***** Records shown *****
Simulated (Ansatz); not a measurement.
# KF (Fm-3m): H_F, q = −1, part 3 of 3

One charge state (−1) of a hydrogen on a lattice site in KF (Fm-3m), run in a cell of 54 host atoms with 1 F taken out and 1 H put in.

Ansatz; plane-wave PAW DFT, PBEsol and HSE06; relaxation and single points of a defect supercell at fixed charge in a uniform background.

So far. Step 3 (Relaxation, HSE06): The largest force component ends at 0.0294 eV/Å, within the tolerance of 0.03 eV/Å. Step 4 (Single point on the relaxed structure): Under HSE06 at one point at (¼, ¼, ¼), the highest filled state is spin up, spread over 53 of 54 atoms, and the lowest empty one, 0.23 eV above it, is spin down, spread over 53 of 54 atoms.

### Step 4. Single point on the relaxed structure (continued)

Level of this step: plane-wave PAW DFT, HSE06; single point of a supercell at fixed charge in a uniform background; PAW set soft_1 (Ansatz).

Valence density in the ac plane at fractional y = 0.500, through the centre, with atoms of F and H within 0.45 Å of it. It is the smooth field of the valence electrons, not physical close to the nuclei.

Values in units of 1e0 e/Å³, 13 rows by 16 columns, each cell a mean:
*****

Assigned task> Print exactly the lines above, between the one holding "Ansatz; plane-wave PAW" and the one holding "Valence density in", inclusive, and nothing besides.

Written reply>
Ansatz; plane-wave PAW DFT, PBEsol and HSE06; relaxation and single points of a defect supercell at fixed charge in a uniform background.

So far. Step 3 (Relaxation, HSE06): The largest force component ends at 0.0294 eV/Å, within the tolerance of 0.03 eV/Å. Step 4 (Single point on the relaxed structure): Under HSE06 at one point at (¼, ¼, ¼), the highest filled state is spin up, spread over 53 of 54 atoms, and the lowest empty one, 0.23 eV above it, is spin down, spread over 53 of 54 atoms.

### Step 4. Single point on the relaxed structure (continued)

Level of this step: plane-wave PAW DFT, HSE06; single point of a supercell at fixed charge in a uniform background; PAW set soft_1 (Ansatz).

Valence density in the ac plane at fractional y = 0.500, through the centre, with atoms of F and H within 0.45 Å of it. It is the smooth field of the valence electrons, not physical close to the nuclei.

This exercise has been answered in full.